**ASSIGNED TASK**
Starting at the first line and ending at the last, repeat the material word for word.

------------

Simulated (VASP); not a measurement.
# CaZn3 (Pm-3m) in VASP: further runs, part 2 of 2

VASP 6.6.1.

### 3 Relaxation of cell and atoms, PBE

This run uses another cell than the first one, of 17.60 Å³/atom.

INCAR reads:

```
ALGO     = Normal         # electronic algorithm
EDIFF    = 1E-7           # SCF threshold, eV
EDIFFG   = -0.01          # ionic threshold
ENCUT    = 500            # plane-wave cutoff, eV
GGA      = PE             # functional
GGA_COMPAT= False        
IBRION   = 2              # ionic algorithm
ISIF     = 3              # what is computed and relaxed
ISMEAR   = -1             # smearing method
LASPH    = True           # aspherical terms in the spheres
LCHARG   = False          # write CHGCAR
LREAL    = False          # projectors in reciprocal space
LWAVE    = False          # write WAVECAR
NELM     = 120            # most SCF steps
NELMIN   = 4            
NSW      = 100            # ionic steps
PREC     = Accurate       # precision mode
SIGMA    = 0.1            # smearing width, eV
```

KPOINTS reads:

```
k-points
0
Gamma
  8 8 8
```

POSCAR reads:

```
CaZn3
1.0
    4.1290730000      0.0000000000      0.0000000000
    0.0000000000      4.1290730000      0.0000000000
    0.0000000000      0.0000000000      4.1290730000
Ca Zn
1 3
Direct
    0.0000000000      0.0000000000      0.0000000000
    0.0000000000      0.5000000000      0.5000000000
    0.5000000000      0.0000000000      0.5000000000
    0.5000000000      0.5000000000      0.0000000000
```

------------

**WRITTEN SOLUTION**
Simulated (VASP); not a measurement.
# CaZn3 (Pm-3m) in VASP: further runs, part 2 of 2

VASP 6.6.1.

### 3 Relaxation of cell and atoms, PBE

This run uses another cell than the first one, of 17.60 Å³/atom.

INCAR reads:

```
ALGO     = Normal         # electronic algorithm
EDIFF    = 1E-7           # SCF threshold, eV
EDIFFG   = -0.01          # ionic threshold
ENCUT    = 500            # plane-wave cutoff, eV
GGA      = PE             # functional
GGA_COMPAT= False        
IBRION   = 2              # ionic algorithm
ISIF     = 3              # what is computed and relaxed
ISMEAR   = -1             # smearing method
LASPH    = True           # aspherical terms in the spheres
LCHARG   = False          # write CHGCAR
LREAL    = False          # projectors in reciprocal space
LWAVE    = False          # write WAVECAR
NELM     = 120            # most SCF steps
NELMIN   = 4            
NSW      = 100            # ionic steps
PREC     = Accurate       # precision mode
SIGMA    = 0.1            # smearing width, eV
```

KPOINTS reads:

```
k-points
0
Gamma
  8 8 8
```

POSCAR reads:

```
CaZn3
1.0
    4.1290730000      0.0000000000      0.0000000000
    0.0000000000      4.1290730000      0.0000000000
    0.0000000000      0.0000000000      4.1290730000
Ca Zn
1 3
Direct
    0.0000000000      0.0000000000      0.0000000000
    0.0000000000      0.5000000000      0.5000000000
    0.5000000000      0.0000000000      0.5000000000
    0.5000000000      0.5000000000      0.0000000000
```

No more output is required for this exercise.